------------------------------------------------
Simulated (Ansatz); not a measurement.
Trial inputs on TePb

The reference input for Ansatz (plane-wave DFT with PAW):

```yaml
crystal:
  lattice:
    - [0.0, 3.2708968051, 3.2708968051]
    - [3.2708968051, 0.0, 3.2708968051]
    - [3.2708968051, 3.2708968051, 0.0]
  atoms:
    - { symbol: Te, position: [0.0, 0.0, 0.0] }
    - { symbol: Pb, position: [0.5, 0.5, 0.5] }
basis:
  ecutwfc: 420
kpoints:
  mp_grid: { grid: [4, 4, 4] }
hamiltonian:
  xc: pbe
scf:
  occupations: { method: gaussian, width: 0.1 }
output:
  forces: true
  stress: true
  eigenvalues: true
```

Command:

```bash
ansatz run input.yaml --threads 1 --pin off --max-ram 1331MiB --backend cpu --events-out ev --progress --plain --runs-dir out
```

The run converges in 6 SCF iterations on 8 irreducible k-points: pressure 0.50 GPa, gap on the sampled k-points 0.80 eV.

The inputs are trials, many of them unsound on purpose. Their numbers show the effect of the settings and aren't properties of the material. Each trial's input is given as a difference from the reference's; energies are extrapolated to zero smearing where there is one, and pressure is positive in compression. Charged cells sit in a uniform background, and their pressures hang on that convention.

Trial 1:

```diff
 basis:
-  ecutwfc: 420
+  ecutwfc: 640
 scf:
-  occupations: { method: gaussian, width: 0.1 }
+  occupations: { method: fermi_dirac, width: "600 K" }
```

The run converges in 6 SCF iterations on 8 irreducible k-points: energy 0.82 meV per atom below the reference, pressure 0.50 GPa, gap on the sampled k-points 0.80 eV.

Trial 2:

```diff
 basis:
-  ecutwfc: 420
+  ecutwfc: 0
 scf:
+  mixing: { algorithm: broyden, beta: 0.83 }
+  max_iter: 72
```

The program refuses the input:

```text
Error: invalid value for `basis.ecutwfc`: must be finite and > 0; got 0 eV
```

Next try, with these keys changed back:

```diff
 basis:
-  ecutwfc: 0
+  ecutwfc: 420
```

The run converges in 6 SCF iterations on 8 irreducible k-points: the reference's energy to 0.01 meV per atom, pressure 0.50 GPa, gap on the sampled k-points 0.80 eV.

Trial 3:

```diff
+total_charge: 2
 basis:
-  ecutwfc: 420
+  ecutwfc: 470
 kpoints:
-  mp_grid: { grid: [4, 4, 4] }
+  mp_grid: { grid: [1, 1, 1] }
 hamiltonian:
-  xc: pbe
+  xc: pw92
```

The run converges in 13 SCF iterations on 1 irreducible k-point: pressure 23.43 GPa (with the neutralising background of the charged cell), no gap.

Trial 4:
------------------------------------------------

Task item: Starting at the line that contains "The program refuses" and stopping after the line that contains "The run converges in 13", write out every line exactly as it appears above, and no other line.

Result:
The program refuses the input:

```text
Error: invalid value for `basis.ecutwfc`: must be finite and > 0; got 0 eV
```

Next try, with these keys changed back:

```diff
 basis:
-  ecutwfc: 0
+  ecutwfc: 420
```

The run converges in 6 SCF iterations on 8 irreducible k-points: the reference's energy to 0.01 meV per atom, pressure 0.50 GPa, gap on the sampled k-points 0.80 eV.

Trial 3:

```diff
+total_charge: 2
 basis:
-  ecutwfc: 420
+  ecutwfc: 470
 kpoints:
-  mp_grid: { grid: [4, 4, 4] }
+  mp_grid: { grid: [1, 1, 1] }
 hamiltonian:
-  xc: pbe
+  xc: pw92
```

The run converges in 13 SCF iterations on 1 irreducible k-point: pressure 23.43 GPa (with the neutralising background of the charged cell), no gap.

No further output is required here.